Data under study
══════════
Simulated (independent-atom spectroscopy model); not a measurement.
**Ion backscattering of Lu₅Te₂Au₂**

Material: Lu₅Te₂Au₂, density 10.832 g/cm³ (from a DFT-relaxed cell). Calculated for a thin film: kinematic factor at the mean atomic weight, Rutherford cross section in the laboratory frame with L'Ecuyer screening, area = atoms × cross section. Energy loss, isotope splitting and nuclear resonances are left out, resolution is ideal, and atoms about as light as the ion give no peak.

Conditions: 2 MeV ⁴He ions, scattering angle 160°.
══════════

Requirement
Retype all of the material above with every character intact.

Solution
Simulated (independent-atom spectroscopy model); not a measurement.
**Ion backscattering of Lu₅Te₂Au₂**

Material: Lu₅Te₂Au₂, density 10.832 g/cm³ (from a DFT-relaxed cell). Calculated for a thin film: kinematic factor at the mean atomic weight, Rutherford cross section in the laboratory frame with L'Ecuyer screening, area = atoms × cross section. Energy loss, isotope splitting and nuclear resonances are left out, resolution is ideal, and atoms about as light as the ion give no peak.

Conditions: 2 MeV ⁴He ions, scattering angle 160°.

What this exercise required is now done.